--- DATASET CONTENT Enclosed Below ---

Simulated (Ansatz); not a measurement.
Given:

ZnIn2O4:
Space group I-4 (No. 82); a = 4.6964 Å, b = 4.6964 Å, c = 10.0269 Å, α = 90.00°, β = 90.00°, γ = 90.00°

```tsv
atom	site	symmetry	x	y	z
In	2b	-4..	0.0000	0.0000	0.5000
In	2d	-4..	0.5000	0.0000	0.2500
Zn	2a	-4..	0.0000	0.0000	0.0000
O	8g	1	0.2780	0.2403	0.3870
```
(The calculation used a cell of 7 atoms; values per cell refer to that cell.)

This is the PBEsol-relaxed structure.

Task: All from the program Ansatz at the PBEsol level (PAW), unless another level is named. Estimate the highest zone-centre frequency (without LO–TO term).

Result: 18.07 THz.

--- End of Enclosed DATASET CONTENT ---

__ASSIGNMENT__: Would you copy the entire listing exactly, missing nothing?

__WRITTEN RESPONSE__:
Simulated (Ansatz); not a measurement.
Given:

ZnIn2O4:
Space group I-4 (No. 82); a = 4.6964 Å, b = 4.6964 Å, c = 10.0269 Å, α = 90.00°, β = 90.00°, γ = 90.00°

```tsv
atom	site	symmetry	x	y	z
In	2b	-4..	0.0000	0.0000	0.5000
In	2d	-4..	0.5000	0.0000	0.2500
Zn	2a	-4..	0.0000	0.0000	0.0000
O	8g	1	0.2780	0.2403	0.3870
```
(The calculation used a cell of 7 atoms; values per cell refer to that cell.)

This is the PBEsol-relaxed structure.

Task: All from the program Ansatz at the PBEsol level (PAW), unless another level is named. Estimate the highest zone-centre frequency (without LO–TO term).

Result: 18.07 THz.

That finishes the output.